## Information supplied:
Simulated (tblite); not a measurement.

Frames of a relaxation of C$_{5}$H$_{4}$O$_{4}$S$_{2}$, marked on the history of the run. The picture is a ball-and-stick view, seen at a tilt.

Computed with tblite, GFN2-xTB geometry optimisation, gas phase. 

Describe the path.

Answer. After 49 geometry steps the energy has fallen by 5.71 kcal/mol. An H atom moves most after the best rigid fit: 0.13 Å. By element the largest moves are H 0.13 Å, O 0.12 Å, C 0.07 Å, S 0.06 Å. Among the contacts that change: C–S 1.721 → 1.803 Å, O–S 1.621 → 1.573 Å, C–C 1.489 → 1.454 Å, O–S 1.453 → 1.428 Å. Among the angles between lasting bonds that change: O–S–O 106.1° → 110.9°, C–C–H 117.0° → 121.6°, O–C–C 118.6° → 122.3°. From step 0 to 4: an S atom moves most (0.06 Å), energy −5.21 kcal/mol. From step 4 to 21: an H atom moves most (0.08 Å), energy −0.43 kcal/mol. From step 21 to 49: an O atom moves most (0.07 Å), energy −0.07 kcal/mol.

## Work task:
Output the full listing without altering anything.

## Exercise solution:
Simulated (tblite); not a measurement.

Frames of a relaxation of C$_{5}$H$_{4}$O$_{4}$S$_{2}$, marked on the history of the run. The picture is a ball-and-stick view, seen at a tilt.

Computed with tblite, GFN2-xTB geometry optimisation, gas phase. 

Describe the path.

Answer. After 49 geometry steps the energy has fallen by 5.71 kcal/mol. An H atom moves most after the best rigid fit: 0.13 Å. By element the largest moves are H 0.13 Å, O 0.12 Å, C 0.07 Å, S 0.06 Å. Among the contacts that change: C–S 1.721 → 1.803 Å, O–S 1.621 → 1.573 Å, C–C 1.489 → 1.454 Å, O–S 1.453 → 1.428 Å. Among the angles between lasting bonds that change: O–S–O 106.1° → 110.9°, C–C–H 117.0° → 121.6°, O–C–C 118.6° → 122.3°. From step 0 to 4: an S atom moves most (0.06 Å), energy −5.21 kcal/mol. From step 4 to 21: an H atom moves most (0.08 Å), energy −0.43 kcal/mol. From step 21 to 49: an O atom moves most (0.07 Å), energy −0.07 kcal/mol.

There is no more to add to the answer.